Exercise: Please output each entry in the material beneath exactly as shown.

Available data:
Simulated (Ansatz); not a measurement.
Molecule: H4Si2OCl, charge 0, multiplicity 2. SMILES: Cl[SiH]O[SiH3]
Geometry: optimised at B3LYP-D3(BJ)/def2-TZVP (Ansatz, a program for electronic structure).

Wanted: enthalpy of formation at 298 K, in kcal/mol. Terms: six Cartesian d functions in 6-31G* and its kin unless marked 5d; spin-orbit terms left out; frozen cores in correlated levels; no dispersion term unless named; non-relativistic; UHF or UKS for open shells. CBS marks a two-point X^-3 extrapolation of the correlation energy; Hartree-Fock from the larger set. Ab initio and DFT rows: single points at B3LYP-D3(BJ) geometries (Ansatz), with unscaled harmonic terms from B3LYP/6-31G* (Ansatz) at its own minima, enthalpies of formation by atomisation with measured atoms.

Your response:
Simulated (Ansatz); not a measurement.
Molecule: H4Si2OCl, charge 0, multiplicity 2. SMILES: Cl[SiH]O[SiH3]
Geometry: optimised at B3LYP-D3(BJ)/def2-TZVP (Ansatz, a program for electronic structure).

Wanted: enthalpy of formation at 298 K, in kcal/mol. Terms: six Cartesian d functions in 6-31G* and its kin unless marked 5d; spin-orbit terms left out; frozen cores in correlated levels; no dispersion term unless named; non-relativistic; UHF or UKS for open shells. CBS marks a two-point X^-3 extrapolation of the correlation energy; Hartree-Fock from the larger set. Ab initio and DFT rows: single points at B3LYP-D3(BJ) geometries (Ansatz), with unscaled harmonic terms from B3LYP/6-31G* (Ansatz) at its own minima, enthalpies of formation by atomisation with measured atoms.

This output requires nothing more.